══════════════════════════════
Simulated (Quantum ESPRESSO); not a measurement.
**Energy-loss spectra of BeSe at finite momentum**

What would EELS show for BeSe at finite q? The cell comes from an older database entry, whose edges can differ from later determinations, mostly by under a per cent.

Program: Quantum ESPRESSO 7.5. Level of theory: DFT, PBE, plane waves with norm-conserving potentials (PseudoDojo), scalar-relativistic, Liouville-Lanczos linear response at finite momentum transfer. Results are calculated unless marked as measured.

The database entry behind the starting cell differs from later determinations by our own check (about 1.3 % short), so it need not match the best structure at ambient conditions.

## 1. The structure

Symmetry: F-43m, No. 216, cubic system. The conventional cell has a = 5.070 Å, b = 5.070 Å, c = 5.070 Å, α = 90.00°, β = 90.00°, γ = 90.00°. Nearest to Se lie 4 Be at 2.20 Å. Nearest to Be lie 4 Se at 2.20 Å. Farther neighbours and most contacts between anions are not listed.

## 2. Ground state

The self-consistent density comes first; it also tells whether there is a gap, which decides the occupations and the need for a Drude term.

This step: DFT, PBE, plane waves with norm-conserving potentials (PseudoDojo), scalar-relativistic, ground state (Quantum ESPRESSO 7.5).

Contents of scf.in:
══════════════════════════════

_ACTION ITEM_: Transcribe all of the material exactly. Omit nothing.

_TASK OUTPUT_:
Simulated (Quantum ESPRESSO); not a measurement.
**Energy-loss spectra of BeSe at finite momentum**

What would EELS show for BeSe at finite q? The cell comes from an older database entry, whose edges can differ from later determinations, mostly by under a per cent.

Program: Quantum ESPRESSO 7.5. Level of theory: DFT, PBE, plane waves with norm-conserving potentials (PseudoDojo), scalar-relativistic, Liouville-Lanczos linear response at finite momentum transfer. Results are calculated unless marked as measured.

The database entry behind the starting cell differs from later determinations by our own check (about 1.3 % short), so it need not match the best structure at ambient conditions.

## 1. The structure

Symmetry: F-43m, No. 216, cubic system. The conventional cell has a = 5.070 Å, b = 5.070 Å, c = 5.070 Å, α = 90.00°, β = 90.00°, γ = 90.00°. Nearest to Se lie 4 Be at 2.20 Å. Nearest to Be lie 4 Se at 2.20 Å. Farther neighbours and most contacts between anions are not listed.

## 2. Ground state

The self-consistent density comes first; it also tells whether there is a gap, which decides the occupations and the need for a Drude term.

This step: DFT, PBE, plane waves with norm-conserving potentials (PseudoDojo), scalar-relativistic, ground state (Quantum ESPRESSO 7.5).

Contents of scf.in:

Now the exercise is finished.